**Records supplied**:
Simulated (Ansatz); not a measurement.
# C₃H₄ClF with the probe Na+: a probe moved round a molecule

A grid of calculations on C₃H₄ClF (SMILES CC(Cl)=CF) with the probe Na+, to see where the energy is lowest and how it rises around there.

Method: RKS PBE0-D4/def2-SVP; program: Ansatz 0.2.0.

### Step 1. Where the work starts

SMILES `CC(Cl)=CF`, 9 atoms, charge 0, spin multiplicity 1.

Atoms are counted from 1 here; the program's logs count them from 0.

**Brief**: Would you write the material out again, exactly as given above?

**Problem solution**:
Simulated (Ansatz); not a measurement.
# C₃H₄ClF with the probe Na+: a probe moved round a molecule

A grid of calculations on C₃H₄ClF (SMILES CC(Cl)=CF) with the probe Na+, to see where the energy is lowest and how it rises around there.

Method: RKS PBE0-D4/def2-SVP; program: Ansatz 0.2.0.

### Step 1. Where the work starts

SMILES `CC(Cl)=CF`, 9 atoms, charge 0, spin multiplicity 1.

Atoms are counted from 1 here; the program's logs count them from 0.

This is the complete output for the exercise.